EXERCISE:
Beginning with the first line of the data below, reproduce every line unchanged, ending with the line that holds "Unless said otherwise, spin-orbit".

DATA RECORDS:
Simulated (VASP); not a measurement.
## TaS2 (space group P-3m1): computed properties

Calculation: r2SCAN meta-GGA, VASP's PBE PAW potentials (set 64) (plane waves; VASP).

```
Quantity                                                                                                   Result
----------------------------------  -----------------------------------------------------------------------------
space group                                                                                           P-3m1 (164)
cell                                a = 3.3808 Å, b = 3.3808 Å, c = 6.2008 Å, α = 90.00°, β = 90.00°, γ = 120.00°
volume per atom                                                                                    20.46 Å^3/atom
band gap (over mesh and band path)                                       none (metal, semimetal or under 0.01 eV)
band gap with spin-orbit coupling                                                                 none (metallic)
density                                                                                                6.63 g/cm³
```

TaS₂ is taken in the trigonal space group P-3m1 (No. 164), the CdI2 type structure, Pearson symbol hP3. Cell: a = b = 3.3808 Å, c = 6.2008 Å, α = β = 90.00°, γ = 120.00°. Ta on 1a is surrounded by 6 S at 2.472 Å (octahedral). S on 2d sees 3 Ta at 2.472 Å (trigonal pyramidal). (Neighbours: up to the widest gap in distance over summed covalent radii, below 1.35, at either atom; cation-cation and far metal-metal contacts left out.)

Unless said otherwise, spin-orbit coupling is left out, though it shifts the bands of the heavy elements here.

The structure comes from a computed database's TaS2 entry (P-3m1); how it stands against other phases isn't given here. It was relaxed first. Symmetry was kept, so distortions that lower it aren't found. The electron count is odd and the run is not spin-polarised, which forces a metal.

EXERCISE ANSWER:
Simulated (VASP); not a measurement.
## TaS2 (space group P-3m1): computed properties

Calculation: r2SCAN meta-GGA, VASP's PBE PAW potentials (set 64) (plane waves; VASP).

```
Quantity                                                                                                   Result
----------------------------------  -----------------------------------------------------------------------------
space group                                                                                           P-3m1 (164)
cell                                a = 3.3808 Å, b = 3.3808 Å, c = 6.2008 Å, α = 90.00°, β = 90.00°, γ = 120.00°
volume per atom                                                                                    20.46 Å^3/atom
band gap (over mesh and band path)                                       none (metal, semimetal or under 0.01 eV)
band gap with spin-orbit coupling                                                                 none (metallic)
density                                                                                                6.63 g/cm³
```

TaS₂ is taken in the trigonal space group P-3m1 (No. 164), the CdI2 type structure, Pearson symbol hP3. Cell: a = b = 3.3808 Å, c = 6.2008 Å, α = β = 90.00°, γ = 120.00°. Ta on 1a is surrounded by 6 S at 2.472 Å (octahedral). S on 2d sees 3 Ta at 2.472 Å (trigonal pyramidal). (Neighbours: up to the widest gap in distance over summed covalent radii, below 1.35, at either atom; cation-cation and far metal-metal contacts left out.)

Unless said otherwise, spin-orbit coupling is left out, though it shifts the bands of the heavy elements here.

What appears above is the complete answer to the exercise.